## Assignment
Please reproduce the whole listing without altering anything.

Material shown section start

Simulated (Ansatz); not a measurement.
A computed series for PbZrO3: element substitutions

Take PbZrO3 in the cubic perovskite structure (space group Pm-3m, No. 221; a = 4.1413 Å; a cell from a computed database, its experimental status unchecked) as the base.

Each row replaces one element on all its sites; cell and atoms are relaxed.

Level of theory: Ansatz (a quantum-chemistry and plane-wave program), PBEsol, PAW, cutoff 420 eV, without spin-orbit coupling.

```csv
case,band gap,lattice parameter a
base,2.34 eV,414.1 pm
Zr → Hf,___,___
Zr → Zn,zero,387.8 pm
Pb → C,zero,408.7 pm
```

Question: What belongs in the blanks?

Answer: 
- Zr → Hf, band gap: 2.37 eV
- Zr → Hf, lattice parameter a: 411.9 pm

Material shown section end

## Response box
Simulated (Ansatz); not a measurement.
A computed series for PbZrO3: element substitutions

Take PbZrO3 in the cubic perovskite structure (space group Pm-3m, No. 221; a = 4.1413 Å; a cell from a computed database, its experimental status unchecked) as the base.

Each row replaces one element on all its sites; cell and atoms are relaxed.

Level of theory: Ansatz (a quantum-chemistry and plane-wave program), PBEsol, PAW, cutoff 420 eV, without spin-orbit coupling.

```csv
case,band gap,lattice parameter a
base,2.34 eV,414.1 pm
Zr → Hf,___,___
Zr → Zn,zero,387.8 pm
Pb → C,zero,408.7 pm
```

Question: What belongs in the blanks?

Answer: 
- Zr → Hf, band gap: 2.37 eV
- Zr → Hf, lattice parameter a: 411.9 pm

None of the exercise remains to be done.